Extracted information Start Marker

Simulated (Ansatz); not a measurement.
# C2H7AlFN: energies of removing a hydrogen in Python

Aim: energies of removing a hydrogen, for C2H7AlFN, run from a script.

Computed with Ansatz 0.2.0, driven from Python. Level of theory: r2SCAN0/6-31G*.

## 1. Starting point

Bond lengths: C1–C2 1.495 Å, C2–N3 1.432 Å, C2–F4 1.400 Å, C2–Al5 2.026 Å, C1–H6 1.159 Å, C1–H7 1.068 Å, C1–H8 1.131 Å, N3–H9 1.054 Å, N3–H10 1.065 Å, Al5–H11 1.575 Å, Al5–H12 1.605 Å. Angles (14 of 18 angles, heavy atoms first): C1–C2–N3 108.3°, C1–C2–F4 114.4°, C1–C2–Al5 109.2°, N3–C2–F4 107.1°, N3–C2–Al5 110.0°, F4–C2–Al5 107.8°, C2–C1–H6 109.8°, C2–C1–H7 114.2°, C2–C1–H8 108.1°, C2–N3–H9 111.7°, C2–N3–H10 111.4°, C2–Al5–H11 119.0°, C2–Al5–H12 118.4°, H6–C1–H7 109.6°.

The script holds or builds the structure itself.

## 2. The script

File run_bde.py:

Extracted information End Marker

* Assigned task *
From the material above, retype precisely the lines between the line holding "# C2H7AlFN: energies" and the line holding "## 2. The script", inclusive, and nothing beyond them.

* Task output *
# C2H7AlFN: energies of removing a hydrogen in Python

Aim: energies of removing a hydrogen, for C2H7AlFN, run from a script.

Computed with Ansatz 0.2.0, driven from Python. Level of theory: r2SCAN0/6-31G*.

## 1. Starting point

Bond lengths: C1–C2 1.495 Å, C2–N3 1.432 Å, C2–F4 1.400 Å, C2–Al5 2.026 Å, C1–H6 1.159 Å, C1–H7 1.068 Å, C1–H8 1.131 Å, N3–H9 1.054 Å, N3–H10 1.065 Å, Al5–H11 1.575 Å, Al5–H12 1.605 Å. Angles (14 of 18 angles, heavy atoms first): C1–C2–N3 108.3°, C1–C2–F4 114.4°, C1–C2–Al5 109.2°, N3–C2–F4 107.1°, N3–C2–Al5 110.0°, F4–C2–Al5 107.8°, C2–C1–H6 109.8°, C2–C1–H7 114.2°, C2–C1–H8 108.1°, C2–N3–H9 111.7°, C2–N3–H10 111.4°, C2–Al5–H11 119.0°, C2–Al5–H12 118.4°, H6–C1–H7 109.6°.

The script holds or builds the structure itself.

## 2. The script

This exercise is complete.